Work request: Each record below needs to be retyped exactly.

(Data to examine Opens)

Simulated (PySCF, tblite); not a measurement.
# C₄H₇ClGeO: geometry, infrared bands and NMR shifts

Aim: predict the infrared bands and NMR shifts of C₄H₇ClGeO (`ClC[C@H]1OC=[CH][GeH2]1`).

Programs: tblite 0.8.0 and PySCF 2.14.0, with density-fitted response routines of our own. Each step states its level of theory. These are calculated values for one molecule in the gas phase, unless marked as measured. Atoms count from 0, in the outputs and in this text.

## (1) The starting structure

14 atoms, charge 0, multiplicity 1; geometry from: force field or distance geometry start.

(Data to examine Closes)

Exercise output:
Simulated (PySCF, tblite); not a measurement.
# C₄H₇ClGeO: geometry, infrared bands and NMR shifts

Aim: predict the infrared bands and NMR shifts of C₄H₇ClGeO (`ClC[C@H]1OC=[CH][GeH2]1`).

Programs: tblite 0.8.0 and PySCF 2.14.0, with density-fitted response routines of our own. Each step states its level of theory. These are calculated values for one molecule in the gas phase, unless marked as measured. Atoms count from 0, in the outputs and in this text.

## (1) The starting structure

14 atoms, charge 0, multiplicity 1; geometry from: force field or distance geometry start.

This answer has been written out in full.